##### Records supplied

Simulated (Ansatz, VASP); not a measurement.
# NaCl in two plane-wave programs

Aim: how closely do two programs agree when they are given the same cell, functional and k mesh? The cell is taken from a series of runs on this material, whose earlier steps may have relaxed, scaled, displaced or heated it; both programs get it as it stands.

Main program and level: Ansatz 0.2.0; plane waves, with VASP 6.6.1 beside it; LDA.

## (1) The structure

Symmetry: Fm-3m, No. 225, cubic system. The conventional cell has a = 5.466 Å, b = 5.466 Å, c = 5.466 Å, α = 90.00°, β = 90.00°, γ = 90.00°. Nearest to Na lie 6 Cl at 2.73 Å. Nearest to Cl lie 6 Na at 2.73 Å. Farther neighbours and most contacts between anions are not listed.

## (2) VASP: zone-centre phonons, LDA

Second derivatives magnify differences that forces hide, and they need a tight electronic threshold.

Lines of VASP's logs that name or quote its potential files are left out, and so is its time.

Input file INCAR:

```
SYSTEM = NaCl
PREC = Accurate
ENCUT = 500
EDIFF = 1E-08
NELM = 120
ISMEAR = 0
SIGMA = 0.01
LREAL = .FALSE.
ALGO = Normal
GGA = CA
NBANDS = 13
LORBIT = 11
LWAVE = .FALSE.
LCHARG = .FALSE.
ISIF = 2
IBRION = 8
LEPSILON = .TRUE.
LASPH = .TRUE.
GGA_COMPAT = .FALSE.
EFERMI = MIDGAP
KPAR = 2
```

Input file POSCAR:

##########

*Activity*.
Every line of the data above should be copied exactly.

*Answer box*.
Simulated (Ansatz, VASP); not a measurement.
# NaCl in two plane-wave programs

Aim: how closely do two programs agree when they are given the same cell, functional and k mesh? The cell is taken from a series of runs on this material, whose earlier steps may have relaxed, scaled, displaced or heated it; both programs get it as it stands.

Main program and level: Ansatz 0.2.0; plane waves, with VASP 6.6.1 beside it; LDA.

## (1) The structure

Symmetry: Fm-3m, No. 225, cubic system. The conventional cell has a = 5.466 Å, b = 5.466 Å, c = 5.466 Å, α = 90.00°, β = 90.00°, γ = 90.00°. Nearest to Na lie 6 Cl at 2.73 Å. Nearest to Cl lie 6 Na at 2.73 Å. Farther neighbours and most contacts between anions are not listed.

## (2) VASP: zone-centre phonons, LDA

Second derivatives magnify differences that forces hide, and they need a tight electronic threshold.

Lines of VASP's logs that name or quote its potential files are left out, and so is its time.

Input file INCAR:

```
SYSTEM = NaCl
PREC = Accurate
ENCUT = 500
EDIFF = 1E-08
NELM = 120
ISMEAR = 0
SIGMA = 0.01
LREAL = .FALSE.
ALGO = Normal
GGA = CA
NBANDS = 13
LORBIT = 11
LWAVE = .FALSE.
LCHARG = .FALSE.
ISIF = 2
IBRION = 8
LEPSILON = .TRUE.
LASPH = .TRUE.
GGA_COMPAT = .FALSE.
EFERMI = MIDGAP
KPAR = 2
```

Input file POSCAR:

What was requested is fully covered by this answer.